■ **THE DATA**:
-------------------------

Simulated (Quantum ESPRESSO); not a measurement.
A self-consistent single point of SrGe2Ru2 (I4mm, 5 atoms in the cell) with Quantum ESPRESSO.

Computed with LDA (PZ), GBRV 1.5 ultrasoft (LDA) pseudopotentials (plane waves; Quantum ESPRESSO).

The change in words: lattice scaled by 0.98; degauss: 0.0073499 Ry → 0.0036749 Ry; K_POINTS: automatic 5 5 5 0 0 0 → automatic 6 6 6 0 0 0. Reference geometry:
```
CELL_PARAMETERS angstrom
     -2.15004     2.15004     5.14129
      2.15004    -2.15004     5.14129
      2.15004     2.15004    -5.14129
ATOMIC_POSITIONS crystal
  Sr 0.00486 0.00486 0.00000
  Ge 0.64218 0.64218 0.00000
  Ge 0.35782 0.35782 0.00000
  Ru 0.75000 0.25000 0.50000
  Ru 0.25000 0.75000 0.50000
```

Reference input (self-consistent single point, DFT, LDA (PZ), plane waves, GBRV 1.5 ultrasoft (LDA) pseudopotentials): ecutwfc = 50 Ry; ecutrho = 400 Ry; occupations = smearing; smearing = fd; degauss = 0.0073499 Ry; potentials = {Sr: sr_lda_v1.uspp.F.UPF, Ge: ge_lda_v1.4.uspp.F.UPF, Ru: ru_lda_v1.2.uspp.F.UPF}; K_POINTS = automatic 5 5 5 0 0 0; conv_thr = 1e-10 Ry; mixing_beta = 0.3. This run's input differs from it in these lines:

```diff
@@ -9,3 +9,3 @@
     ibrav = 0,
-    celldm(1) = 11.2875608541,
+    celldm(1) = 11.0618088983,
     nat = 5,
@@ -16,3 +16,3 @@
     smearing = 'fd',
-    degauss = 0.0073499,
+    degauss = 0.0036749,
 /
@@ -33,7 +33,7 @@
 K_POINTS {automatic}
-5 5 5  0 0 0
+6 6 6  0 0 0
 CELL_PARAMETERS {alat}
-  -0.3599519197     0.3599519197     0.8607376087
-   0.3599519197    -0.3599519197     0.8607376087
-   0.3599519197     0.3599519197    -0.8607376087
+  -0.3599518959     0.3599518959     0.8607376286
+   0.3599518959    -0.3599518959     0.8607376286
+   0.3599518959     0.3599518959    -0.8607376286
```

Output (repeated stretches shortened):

-------------------------

Can you write out the lines above, from the first one through the one containing "Computed with LDA", exactly as they appear and nothing more?

Simulated (Quantum ESPRESSO); not a measurement.
A self-consistent single point of SrGe2Ru2 (I4mm, 5 atoms in the cell) with Quantum ESPRESSO.

Computed with LDA (PZ), GBRV 1.5 ultrasoft (LDA) pseudopotentials (plane waves; Quantum ESPRESSO).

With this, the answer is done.